◆ Records provided
--*--

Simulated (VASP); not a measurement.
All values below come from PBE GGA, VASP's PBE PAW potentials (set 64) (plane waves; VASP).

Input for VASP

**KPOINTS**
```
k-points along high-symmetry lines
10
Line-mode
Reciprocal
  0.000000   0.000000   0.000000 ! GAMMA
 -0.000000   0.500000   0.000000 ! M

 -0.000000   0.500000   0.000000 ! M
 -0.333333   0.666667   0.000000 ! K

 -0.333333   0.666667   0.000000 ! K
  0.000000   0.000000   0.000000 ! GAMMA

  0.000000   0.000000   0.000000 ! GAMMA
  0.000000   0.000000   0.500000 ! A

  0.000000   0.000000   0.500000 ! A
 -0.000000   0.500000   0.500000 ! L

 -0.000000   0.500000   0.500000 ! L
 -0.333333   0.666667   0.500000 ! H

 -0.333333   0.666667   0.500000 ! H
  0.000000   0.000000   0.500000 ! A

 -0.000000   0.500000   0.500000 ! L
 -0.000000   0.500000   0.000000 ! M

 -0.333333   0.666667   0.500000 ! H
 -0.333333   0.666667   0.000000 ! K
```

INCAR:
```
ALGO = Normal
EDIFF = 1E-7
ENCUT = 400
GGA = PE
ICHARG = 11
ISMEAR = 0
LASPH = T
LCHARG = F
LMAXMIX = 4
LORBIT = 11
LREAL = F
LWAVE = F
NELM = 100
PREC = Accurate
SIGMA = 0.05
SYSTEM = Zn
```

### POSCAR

--*--

◆ Exercise
What is needed is a word-for-word copy of the material above.

◆ Result
Simulated (VASP); not a measurement.
All values below come from PBE GGA, VASP's PBE PAW potentials (set 64) (plane waves; VASP).

Input for VASP

**KPOINTS**
```
k-points along high-symmetry lines
10
Line-mode
Reciprocal
  0.000000   0.000000   0.000000 ! GAMMA
 -0.000000   0.500000   0.000000 ! M

 -0.000000   0.500000   0.000000 ! M
 -0.333333   0.666667   0.000000 ! K

 -0.333333   0.666667   0.000000 ! K
  0.000000   0.000000   0.000000 ! GAMMA

  0.000000   0.000000   0.000000 ! GAMMA
  0.000000   0.000000   0.500000 ! A

  0.000000   0.000000   0.500000 ! A
 -0.000000   0.500000   0.500000 ! L

 -0.000000   0.500000   0.500000 ! L
 -0.333333   0.666667   0.500000 ! H

 -0.333333   0.666667   0.500000 ! H
  0.000000   0.000000   0.500000 ! A

 -0.000000   0.500000   0.500000 ! L
 -0.000000   0.500000   0.000000 ! M

 -0.333333   0.666667   0.500000 ! H
 -0.333333   0.666667   0.000000 ! K
```

INCAR:
```
ALGO = Normal
EDIFF = 1E-7
ENCUT = 400
GGA = PE
ICHARG = 11
ISMEAR = 0
LASPH = T
LCHARG = F
LMAXMIX = 4
LORBIT = 11
LREAL = F
LWAVE = F
NELM = 100
PREC = Accurate
SIGMA = 0.05
SYSTEM = Zn
```

### POSCAR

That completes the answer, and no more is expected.